- _Assigned task_:
Word for word, restate the lines from the start of the data down to the line with "CO on a (100)", both included.

[Opening Dataset content section]

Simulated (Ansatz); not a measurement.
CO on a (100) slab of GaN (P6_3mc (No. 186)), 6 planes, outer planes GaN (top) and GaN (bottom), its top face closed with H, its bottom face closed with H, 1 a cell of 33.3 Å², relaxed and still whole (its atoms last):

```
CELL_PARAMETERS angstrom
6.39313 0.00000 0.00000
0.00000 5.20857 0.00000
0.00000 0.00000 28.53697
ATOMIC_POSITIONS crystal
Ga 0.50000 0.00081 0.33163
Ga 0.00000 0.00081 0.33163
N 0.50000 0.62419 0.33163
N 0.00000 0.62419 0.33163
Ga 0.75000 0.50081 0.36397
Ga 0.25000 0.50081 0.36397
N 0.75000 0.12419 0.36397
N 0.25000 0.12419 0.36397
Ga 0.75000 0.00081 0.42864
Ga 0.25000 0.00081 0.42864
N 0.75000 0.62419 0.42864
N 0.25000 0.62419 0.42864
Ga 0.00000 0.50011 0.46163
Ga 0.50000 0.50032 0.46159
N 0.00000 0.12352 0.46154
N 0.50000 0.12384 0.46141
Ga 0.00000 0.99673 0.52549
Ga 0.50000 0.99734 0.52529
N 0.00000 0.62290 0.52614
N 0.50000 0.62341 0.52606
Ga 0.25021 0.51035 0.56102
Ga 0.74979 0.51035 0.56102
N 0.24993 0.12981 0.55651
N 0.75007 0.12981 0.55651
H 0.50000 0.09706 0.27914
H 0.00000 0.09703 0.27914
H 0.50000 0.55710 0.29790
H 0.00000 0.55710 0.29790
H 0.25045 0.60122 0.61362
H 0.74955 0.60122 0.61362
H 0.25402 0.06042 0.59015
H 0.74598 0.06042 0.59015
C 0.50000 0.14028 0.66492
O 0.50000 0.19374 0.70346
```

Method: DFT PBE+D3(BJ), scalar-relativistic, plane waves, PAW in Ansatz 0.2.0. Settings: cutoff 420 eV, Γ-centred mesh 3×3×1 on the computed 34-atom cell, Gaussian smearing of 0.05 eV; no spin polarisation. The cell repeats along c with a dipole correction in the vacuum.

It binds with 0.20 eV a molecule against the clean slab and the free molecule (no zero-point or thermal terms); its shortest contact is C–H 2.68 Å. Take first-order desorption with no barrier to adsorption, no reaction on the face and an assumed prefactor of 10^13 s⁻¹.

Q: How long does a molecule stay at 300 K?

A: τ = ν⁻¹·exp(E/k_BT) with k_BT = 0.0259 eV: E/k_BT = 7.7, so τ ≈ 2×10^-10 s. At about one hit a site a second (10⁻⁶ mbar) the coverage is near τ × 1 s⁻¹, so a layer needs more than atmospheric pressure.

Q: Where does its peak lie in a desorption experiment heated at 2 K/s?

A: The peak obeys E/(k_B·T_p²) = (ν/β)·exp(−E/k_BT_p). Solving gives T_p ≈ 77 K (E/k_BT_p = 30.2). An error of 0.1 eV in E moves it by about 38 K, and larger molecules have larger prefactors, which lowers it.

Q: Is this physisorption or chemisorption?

[Closing Dataset content section]

- _Expected answer_:
Simulated (Ansatz); not a measurement.
CO on a (100) slab of GaN (P6_3mc (No. 186)), 6 planes, outer planes GaN (top) and GaN (bottom), its top face closed with H, its bottom face closed with H, 1 a cell of 33.3 Å², relaxed and still whole (its atoms last):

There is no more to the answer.